Recorded information ->
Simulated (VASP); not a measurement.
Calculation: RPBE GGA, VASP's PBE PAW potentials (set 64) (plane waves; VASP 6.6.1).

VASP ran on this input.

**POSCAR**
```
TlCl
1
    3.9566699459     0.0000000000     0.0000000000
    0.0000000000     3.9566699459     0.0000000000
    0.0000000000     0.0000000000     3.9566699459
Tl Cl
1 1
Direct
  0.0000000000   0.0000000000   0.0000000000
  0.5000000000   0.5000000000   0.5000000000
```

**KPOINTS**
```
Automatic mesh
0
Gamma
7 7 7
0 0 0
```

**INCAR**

Task item ->
Output all of the data above without any alteration.

Worked solution ->
Simulated (VASP); not a measurement.
Calculation: RPBE GGA, VASP's PBE PAW potentials (set 64) (plane waves; VASP 6.6.1).

VASP ran on this input.

**POSCAR**
```
TlCl
1
    3.9566699459     0.0000000000     0.0000000000
    0.0000000000     3.9566699459     0.0000000000
    0.0000000000     0.0000000000     3.9566699459
Tl Cl
1 1
Direct
  0.0000000000   0.0000000000   0.0000000000
  0.5000000000   0.5000000000   0.5000000000
```

**KPOINTS**
```
Automatic mesh
0
Gamma
7 7 7
0 0 0
```

**INCAR**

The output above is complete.